- WORK REQUEST
Print the entries once more, unchanged.

- DATASET RECORDS
══════

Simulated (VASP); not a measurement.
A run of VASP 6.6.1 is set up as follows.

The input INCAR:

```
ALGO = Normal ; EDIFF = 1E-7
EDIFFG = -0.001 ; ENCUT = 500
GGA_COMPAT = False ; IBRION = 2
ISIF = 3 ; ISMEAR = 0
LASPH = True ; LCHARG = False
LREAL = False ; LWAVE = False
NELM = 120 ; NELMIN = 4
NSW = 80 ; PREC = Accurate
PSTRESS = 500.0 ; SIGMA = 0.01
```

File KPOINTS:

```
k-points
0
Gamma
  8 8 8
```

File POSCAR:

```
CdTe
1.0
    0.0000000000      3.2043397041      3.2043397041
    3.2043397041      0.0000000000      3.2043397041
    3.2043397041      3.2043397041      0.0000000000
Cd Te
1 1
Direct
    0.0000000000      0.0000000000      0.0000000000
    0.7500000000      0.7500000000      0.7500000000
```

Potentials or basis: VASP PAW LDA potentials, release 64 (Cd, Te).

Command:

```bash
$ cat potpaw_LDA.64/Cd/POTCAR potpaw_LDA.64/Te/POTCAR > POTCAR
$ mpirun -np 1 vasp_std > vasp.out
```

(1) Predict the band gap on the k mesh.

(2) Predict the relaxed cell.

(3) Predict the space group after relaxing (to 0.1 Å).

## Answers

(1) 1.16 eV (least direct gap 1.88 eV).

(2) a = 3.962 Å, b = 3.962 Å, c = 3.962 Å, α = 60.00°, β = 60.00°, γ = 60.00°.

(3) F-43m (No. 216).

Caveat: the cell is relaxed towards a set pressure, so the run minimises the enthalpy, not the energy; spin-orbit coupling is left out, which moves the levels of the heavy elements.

══════

- TASK OUTPUT
Simulated (VASP); not a measurement.
A run of VASP 6.6.1 is set up as follows.

The input INCAR:

```
ALGO = Normal ; EDIFF = 1E-7
EDIFFG = -0.001 ; ENCUT = 500
GGA_COMPAT = False ; IBRION = 2
ISIF = 3 ; ISMEAR = 0
LASPH = True ; LCHARG = False
LREAL = False ; LWAVE = False
NELM = 120 ; NELMIN = 4
NSW = 80 ; PREC = Accurate
PSTRESS = 500.0 ; SIGMA = 0.01
```

File KPOINTS:

```
k-points
0
Gamma
  8 8 8
```

File POSCAR:

```
CdTe
1.0
    0.0000000000      3.2043397041      3.2043397041
    3.2043397041      0.0000000000      3.2043397041
    3.2043397041      3.2043397041      0.0000000000
Cd Te
1 1
Direct
    0.0000000000      0.0000000000      0.0000000000
    0.7500000000      0.7500000000      0.7500000000
```

Potentials or basis: VASP PAW LDA potentials, release 64 (Cd, Te).

Command:

```bash
$ cat potpaw_LDA.64/Cd/POTCAR potpaw_LDA.64/Te/POTCAR > POTCAR
$ mpirun -np 1 vasp_std > vasp.out
```

(1) Predict the band gap on the k mesh.

(2) Predict the relaxed cell.

(3) Predict the space group after relaxing (to 0.1 Å).

## Answers

(1) 1.16 eV (least direct gap 1.88 eV).

(2) a = 3.962 Å, b = 3.962 Å, c = 3.962 Å, α = 60.00°, β = 60.00°, γ = 60.00°.

(3) F-43m (No. 216).

Caveat: the cell is relaxed towards a set pressure, so the run minimises the enthalpy, not the energy; spin-orbit coupling is left out, which moves the levels of the heavy elements.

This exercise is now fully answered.